● ● ●
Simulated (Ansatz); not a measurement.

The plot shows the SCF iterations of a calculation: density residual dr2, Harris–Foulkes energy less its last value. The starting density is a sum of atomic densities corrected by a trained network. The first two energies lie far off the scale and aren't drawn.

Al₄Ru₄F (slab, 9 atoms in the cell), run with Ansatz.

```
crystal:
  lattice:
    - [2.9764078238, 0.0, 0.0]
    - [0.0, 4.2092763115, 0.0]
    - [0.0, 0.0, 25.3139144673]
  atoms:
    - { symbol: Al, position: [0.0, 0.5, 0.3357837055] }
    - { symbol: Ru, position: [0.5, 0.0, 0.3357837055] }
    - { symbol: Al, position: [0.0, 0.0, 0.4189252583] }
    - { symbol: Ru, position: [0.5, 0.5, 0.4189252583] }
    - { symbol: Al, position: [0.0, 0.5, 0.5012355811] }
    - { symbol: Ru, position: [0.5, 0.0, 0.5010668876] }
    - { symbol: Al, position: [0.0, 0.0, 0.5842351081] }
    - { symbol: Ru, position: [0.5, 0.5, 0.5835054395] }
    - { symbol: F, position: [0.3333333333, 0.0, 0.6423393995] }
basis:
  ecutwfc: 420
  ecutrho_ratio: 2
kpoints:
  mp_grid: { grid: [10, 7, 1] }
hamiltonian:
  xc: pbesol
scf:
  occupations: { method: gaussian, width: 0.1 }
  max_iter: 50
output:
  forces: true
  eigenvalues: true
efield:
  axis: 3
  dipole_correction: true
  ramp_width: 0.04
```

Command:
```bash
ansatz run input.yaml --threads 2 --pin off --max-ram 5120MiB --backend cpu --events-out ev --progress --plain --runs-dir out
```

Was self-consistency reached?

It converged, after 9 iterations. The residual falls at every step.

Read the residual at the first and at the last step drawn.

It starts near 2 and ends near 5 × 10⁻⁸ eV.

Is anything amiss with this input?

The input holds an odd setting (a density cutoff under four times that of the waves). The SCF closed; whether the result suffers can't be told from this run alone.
● ● ●

_Exercise_
Using the entries above, output exactly the lines between the line holding "Read the residual" and the line holding "Is anything amiss with this input?", end lines included, and nothing more.

_Problem solution_
Read the residual at the first and at the last step drawn.

It starts near 2 and ends near 5 × 10⁻⁸ eV.

Is anything amiss with this input?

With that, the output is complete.